● **Work order**: Since only part of the material below is wanted, output exactly the lines from the one with "A convergence study" up to and including the one with "Left out are".

»»
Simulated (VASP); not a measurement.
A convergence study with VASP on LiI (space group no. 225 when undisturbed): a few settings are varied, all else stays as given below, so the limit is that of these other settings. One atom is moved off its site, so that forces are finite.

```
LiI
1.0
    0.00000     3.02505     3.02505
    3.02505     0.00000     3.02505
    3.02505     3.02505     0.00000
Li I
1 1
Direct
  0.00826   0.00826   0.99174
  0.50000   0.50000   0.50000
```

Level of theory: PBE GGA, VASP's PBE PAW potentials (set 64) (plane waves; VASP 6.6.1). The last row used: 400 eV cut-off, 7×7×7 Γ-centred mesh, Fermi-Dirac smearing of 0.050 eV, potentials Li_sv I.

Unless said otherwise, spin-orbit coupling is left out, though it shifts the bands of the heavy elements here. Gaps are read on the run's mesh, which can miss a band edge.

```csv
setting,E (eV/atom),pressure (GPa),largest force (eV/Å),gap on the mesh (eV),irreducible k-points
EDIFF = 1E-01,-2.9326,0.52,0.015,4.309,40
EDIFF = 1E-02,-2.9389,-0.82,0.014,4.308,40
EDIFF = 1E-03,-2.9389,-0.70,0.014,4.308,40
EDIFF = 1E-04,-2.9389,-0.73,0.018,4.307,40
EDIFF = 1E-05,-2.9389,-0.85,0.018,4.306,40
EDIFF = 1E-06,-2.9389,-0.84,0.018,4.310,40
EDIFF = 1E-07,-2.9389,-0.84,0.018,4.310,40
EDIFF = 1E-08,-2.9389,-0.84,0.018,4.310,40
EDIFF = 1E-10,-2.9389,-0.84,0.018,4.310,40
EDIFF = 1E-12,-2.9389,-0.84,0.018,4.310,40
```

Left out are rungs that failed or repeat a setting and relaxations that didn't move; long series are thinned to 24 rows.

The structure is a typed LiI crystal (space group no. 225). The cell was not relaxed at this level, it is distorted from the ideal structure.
««

● **Response area**:
A convergence study with VASP on LiI (space group no. 225 when undisturbed): a few settings are varied, all else stays as given below, so the limit is that of these other settings. One atom is moved off its site, so that forces are finite.

```
LiI
1.0
    0.00000     3.02505     3.02505
    3.02505     0.00000     3.02505
    3.02505     3.02505     0.00000
Li I
1 1
Direct
  0.00826   0.00826   0.99174
  0.50000   0.50000   0.50000
```

Level of theory: PBE GGA, VASP's PBE PAW potentials (set 64) (plane waves; VASP 6.6.1). The last row used: 400 eV cut-off, 7×7×7 Γ-centred mesh, Fermi-Dirac smearing of 0.050 eV, potentials Li_sv I.

Unless said otherwise, spin-orbit coupling is left out, though it shifts the bands of the heavy elements here. Gaps are read on the run's mesh, which can miss a band edge.

```csv
setting,E (eV/atom),pressure (GPa),largest force (eV/Å),gap on the mesh (eV),irreducible k-points
EDIFF = 1E-01,-2.9326,0.52,0.015,4.309,40
EDIFF = 1E-02,-2.9389,-0.82,0.014,4.308,40
EDIFF = 1E-03,-2.9389,-0.70,0.014,4.308,40
EDIFF = 1E-04,-2.9389,-0.73,0.018,4.307,40
EDIFF = 1E-05,-2.9389,-0.85,0.018,4.306,40
EDIFF = 1E-06,-2.9389,-0.84,0.018,4.310,40
EDIFF = 1E-07,-2.9389,-0.84,0.018,4.310,40
EDIFF = 1E-08,-2.9389,-0.84,0.018,4.310,40
EDIFF = 1E-10,-2.9389,-0.84,0.018,4.310,40
EDIFF = 1E-12,-2.9389,-0.84,0.018,4.310,40
```

Left out are rungs that failed or repeat a setting and relaxations that didn't move; long series are thinned to 24 rows.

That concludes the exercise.